§ BRIEF:
Retype each line exactly as it stands, beginning at the first line of the material and finishing with the line that contains "1.70 | 1.70 |".

──────
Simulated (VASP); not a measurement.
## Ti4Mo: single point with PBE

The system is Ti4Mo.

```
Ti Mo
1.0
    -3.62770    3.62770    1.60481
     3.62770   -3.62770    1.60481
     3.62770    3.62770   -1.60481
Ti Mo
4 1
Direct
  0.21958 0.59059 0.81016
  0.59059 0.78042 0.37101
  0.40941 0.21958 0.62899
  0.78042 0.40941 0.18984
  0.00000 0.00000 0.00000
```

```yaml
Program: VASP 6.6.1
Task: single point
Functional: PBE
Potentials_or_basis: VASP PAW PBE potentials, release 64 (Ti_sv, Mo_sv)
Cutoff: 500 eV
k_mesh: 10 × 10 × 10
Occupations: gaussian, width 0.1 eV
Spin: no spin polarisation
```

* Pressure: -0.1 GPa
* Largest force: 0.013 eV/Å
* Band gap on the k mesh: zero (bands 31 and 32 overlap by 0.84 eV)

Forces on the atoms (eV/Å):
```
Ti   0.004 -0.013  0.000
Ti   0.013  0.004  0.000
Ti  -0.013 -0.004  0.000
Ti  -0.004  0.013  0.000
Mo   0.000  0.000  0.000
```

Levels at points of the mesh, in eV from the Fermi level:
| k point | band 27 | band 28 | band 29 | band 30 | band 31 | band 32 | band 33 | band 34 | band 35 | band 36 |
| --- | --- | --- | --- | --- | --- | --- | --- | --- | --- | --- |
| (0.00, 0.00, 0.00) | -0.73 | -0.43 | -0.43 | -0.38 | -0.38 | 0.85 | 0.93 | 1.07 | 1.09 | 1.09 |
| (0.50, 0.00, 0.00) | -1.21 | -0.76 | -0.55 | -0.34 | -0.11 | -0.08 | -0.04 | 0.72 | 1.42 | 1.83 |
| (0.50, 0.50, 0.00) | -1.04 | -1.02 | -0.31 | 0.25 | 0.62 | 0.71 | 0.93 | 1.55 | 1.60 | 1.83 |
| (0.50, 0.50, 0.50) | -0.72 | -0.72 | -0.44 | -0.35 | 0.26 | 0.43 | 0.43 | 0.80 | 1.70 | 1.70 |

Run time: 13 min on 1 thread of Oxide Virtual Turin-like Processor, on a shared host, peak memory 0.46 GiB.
──────

§ YOUR SOLUTION:
Simulated (VASP); not a measurement.
## Ti4Mo: single point with PBE

The system is Ti4Mo.

```
Ti Mo
1.0
    -3.62770    3.62770    1.60481
     3.62770   -3.62770    1.60481
     3.62770    3.62770   -1.60481
Ti Mo
4 1
Direct
  0.21958 0.59059 0.81016
  0.59059 0.78042 0.37101
  0.40941 0.21958 0.62899
  0.78042 0.40941 0.18984
  0.00000 0.00000 0.00000
```

```yaml
Program: VASP 6.6.1
Task: single point
Functional: PBE
Potentials_or_basis: VASP PAW PBE potentials, release 64 (Ti_sv, Mo_sv)
Cutoff: 500 eV
k_mesh: 10 × 10 × 10
Occupations: gaussian, width 0.1 eV
Spin: no spin polarisation
```

* Pressure: -0.1 GPa
* Largest force: 0.013 eV/Å
* Band gap on the k mesh: zero (bands 31 and 32 overlap by 0.84 eV)

Forces on the atoms (eV/Å):
```
Ti   0.004 -0.013  0.000
Ti   0.013  0.004  0.000
Ti  -0.013 -0.004  0.000
Ti  -0.004  0.013  0.000
Mo   0.000  0.000  0.000
```

Levels at points of the mesh, in eV from the Fermi level:
| k point | band 27 | band 28 | band 29 | band 30 | band 31 | band 32 | band 33 | band 34 | band 35 | band 36 |
| --- | --- | --- | --- | --- | --- | --- | --- | --- | --- | --- |
| (0.00, 0.00, 0.00) | -0.73 | -0.43 | -0.43 | -0.38 | -0.38 | 0.85 | 0.93 | 1.07 | 1.09 | 1.09 |
| (0.50, 0.00, 0.00) | -1.21 | -0.76 | -0.55 | -0.34 | -0.11 | -0.08 | -0.04 | 0.72 | 1.42 | 1.83 |
| (0.50, 0.50, 0.00) | -1.04 | -1.02 | -0.31 | 0.25 | 0.62 | 0.71 | 0.93 | 1.55 | 1.60 | 1.83 |
| (0.50, 0.50, 0.50) | -0.72 | -0.72 | -0.44 | -0.35 | 0.26 | 0.43 | 0.43 | 0.80 | 1.70 | 1.70 |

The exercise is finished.